- Activity -
Copy out the listing exactly.

>>

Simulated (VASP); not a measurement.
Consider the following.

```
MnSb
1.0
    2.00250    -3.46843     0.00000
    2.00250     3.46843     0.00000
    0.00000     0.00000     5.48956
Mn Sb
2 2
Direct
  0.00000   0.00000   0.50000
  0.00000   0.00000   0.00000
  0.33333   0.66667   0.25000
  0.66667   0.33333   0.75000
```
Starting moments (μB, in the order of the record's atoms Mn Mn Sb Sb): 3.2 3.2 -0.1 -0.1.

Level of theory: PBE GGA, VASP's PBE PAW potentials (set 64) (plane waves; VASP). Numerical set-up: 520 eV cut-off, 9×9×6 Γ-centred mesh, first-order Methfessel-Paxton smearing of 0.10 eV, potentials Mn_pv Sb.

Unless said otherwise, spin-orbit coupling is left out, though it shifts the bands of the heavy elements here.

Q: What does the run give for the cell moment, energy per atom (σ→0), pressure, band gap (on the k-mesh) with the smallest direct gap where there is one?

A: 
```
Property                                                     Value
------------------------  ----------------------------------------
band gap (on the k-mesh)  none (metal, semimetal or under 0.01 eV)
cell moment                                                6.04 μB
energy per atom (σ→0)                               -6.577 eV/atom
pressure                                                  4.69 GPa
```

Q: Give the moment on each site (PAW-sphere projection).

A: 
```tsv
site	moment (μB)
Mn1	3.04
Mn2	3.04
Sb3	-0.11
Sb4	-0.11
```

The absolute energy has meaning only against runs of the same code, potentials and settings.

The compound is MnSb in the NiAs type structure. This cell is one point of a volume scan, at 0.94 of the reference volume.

<<

- Task output -
Simulated (VASP); not a measurement.
Consider the following.

```
MnSb
1.0
    2.00250    -3.46843     0.00000
    2.00250     3.46843     0.00000
    0.00000     0.00000     5.48956
Mn Sb
2 2
Direct
  0.00000   0.00000   0.50000
  0.00000   0.00000   0.00000
  0.33333   0.66667   0.25000
  0.66667   0.33333   0.75000
```
Starting moments (μB, in the order of the record's atoms Mn Mn Sb Sb): 3.2 3.2 -0.1 -0.1.

Level of theory: PBE GGA, VASP's PBE PAW potentials (set 64) (plane waves; VASP). Numerical set-up: 520 eV cut-off, 9×9×6 Γ-centred mesh, first-order Methfessel-Paxton smearing of 0.10 eV, potentials Mn_pv Sb.

Unless said otherwise, spin-orbit coupling is left out, though it shifts the bands of the heavy elements here.

Q: What does the run give for the cell moment, energy per atom (σ→0), pressure, band gap (on the k-mesh) with the smallest direct gap where there is one?

A: 
```
Property                                                     Value
------------------------  ----------------------------------------
band gap (on the k-mesh)  none (metal, semimetal or under 0.01 eV)
cell moment                                                6.04 μB
energy per atom (σ→0)                               -6.577 eV/atom
pressure                                                  4.69 GPa
```

Q: Give the moment on each site (PAW-sphere projection).

A: 
```tsv
site	moment (μB)
Mn1	3.04
Mn2	3.04
Sb3	-0.11
Sb4	-0.11
```

The absolute energy has meaning only against runs of the same code, potentials and settings.

The compound is MnSb in the NiAs type structure. This cell is one point of a volume scan, at 0.94 of the reference volume.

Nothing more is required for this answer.